_BRIEF_: Reproduce each line of the material precisely.

>>>
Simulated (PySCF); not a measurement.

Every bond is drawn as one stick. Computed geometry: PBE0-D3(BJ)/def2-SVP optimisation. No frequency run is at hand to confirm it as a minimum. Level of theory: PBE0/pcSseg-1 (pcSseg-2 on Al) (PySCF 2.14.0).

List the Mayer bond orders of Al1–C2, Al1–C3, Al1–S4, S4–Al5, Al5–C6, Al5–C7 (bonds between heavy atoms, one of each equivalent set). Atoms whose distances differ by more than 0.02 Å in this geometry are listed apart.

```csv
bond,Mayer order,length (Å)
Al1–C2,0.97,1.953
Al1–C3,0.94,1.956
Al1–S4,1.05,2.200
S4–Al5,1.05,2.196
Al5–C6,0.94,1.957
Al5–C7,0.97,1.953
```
<<<

_REPLY_:
Simulated (PySCF); not a measurement.

Every bond is drawn as one stick. Computed geometry: PBE0-D3(BJ)/def2-SVP optimisation. No frequency run is at hand to confirm it as a minimum. Level of theory: PBE0/pcSseg-1 (pcSseg-2 on Al) (PySCF 2.14.0).

List the Mayer bond orders of Al1–C2, Al1–C3, Al1–S4, S4–Al5, Al5–C6, Al5–C7 (bonds between heavy atoms, one of each equivalent set). Atoms whose distances differ by more than 0.02 Å in this geometry are listed apart.

```csv
bond,Mayer order,length (Å)
Al1–C2,0.97,1.953
Al1–C3,0.94,1.956
Al1–S4,1.05,2.200
S4–Al5,1.05,2.196
Al5–C6,0.94,1.957
Al5–C7,0.97,1.953
```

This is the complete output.